▸ **AVAILABLE DATA**
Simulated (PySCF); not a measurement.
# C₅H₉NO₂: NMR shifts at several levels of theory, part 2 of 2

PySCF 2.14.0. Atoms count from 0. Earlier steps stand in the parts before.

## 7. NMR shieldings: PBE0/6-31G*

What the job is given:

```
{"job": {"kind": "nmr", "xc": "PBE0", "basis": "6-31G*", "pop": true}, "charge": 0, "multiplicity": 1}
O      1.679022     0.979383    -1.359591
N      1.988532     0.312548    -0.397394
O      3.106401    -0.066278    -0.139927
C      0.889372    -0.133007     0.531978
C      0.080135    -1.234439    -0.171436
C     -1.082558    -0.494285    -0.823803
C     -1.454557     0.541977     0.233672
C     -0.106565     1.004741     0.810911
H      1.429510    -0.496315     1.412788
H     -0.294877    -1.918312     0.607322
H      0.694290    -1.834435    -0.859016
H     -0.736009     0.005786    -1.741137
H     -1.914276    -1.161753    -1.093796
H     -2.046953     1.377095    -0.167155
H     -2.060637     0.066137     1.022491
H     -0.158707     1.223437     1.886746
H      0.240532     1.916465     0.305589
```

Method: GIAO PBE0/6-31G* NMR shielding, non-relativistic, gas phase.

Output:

▸ **ACTIVITY**
Could you transcribe the entries above word for word, from the line with "PySCF 2.14.0. Atoms" down to the line with "Method: GIAO PBE0/6-31G*", keeping both?

▸ **RESULT**
PySCF 2.14.0. Atoms count from 0. Earlier steps stand in the parts before.

## 7. NMR shieldings: PBE0/6-31G*

What the job is given:

```
{"job": {"kind": "nmr", "xc": "PBE0", "basis": "6-31G*", "pop": true}, "charge": 0, "multiplicity": 1}
O      1.679022     0.979383    -1.359591
N      1.988532     0.312548    -0.397394
O      3.106401    -0.066278    -0.139927
C      0.889372    -0.133007     0.531978
C      0.080135    -1.234439    -0.171436
C     -1.082558    -0.494285    -0.823803
C     -1.454557     0.541977     0.233672
C     -0.106565     1.004741     0.810911
H      1.429510    -0.496315     1.412788
H     -0.294877    -1.918312     0.607322
H      0.694290    -1.834435    -0.859016
H     -0.736009     0.005786    -1.741137
H     -1.914276    -1.161753    -1.093796
H     -2.046953     1.377095    -0.167155
H     -2.060637     0.066137     1.022491
H     -0.158707     1.223437     1.886746
H      0.240532     1.916465     0.305589
```

Method: GIAO PBE0/6-31G* NMR shielding, non-relativistic, gas phase.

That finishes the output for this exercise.